#### WORK REQUEST:
The entries below are to be duplicated exactly, with nothing left out.

── EXERCISE DATA ──

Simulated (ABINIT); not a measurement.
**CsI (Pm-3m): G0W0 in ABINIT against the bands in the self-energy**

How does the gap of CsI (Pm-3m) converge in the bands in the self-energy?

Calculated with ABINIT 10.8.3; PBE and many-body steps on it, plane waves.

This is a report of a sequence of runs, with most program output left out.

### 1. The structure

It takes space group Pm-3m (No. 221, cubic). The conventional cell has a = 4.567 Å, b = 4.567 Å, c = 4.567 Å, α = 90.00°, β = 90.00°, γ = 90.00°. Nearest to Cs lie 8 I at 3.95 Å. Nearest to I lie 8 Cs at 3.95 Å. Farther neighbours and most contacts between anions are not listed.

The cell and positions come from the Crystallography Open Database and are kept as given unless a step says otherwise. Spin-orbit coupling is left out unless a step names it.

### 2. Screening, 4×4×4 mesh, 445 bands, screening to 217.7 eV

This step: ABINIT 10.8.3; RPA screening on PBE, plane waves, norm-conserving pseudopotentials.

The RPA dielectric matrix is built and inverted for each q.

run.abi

───

#### ANSWER BOX:
Simulated (ABINIT); not a measurement.
**CsI (Pm-3m): G0W0 in ABINIT against the bands in the self-energy**

How does the gap of CsI (Pm-3m) converge in the bands in the self-energy?

Calculated with ABINIT 10.8.3; PBE and many-body steps on it, plane waves.

This is a report of a sequence of runs, with most program output left out.

### 1. The structure

It takes space group Pm-3m (No. 221, cubic). The conventional cell has a = 4.567 Å, b = 4.567 Å, c = 4.567 Å, α = 90.00°, β = 90.00°, γ = 90.00°. Nearest to Cs lie 8 I at 3.95 Å. Nearest to I lie 8 Cs at 3.95 Å. Farther neighbours and most contacts between anions are not listed.

The cell and positions come from the Crystallography Open Database and are kept as given unless a step says otherwise. Spin-orbit coupling is left out unless a step names it.

### 2. Screening, 4×4×4 mesh, 445 bands, screening to 217.7 eV

This step: ABINIT 10.8.3; RPA screening on PBE, plane waves, norm-conserving pseudopotentials.

The RPA dielectric matrix is built and inverted for each q.

run.abi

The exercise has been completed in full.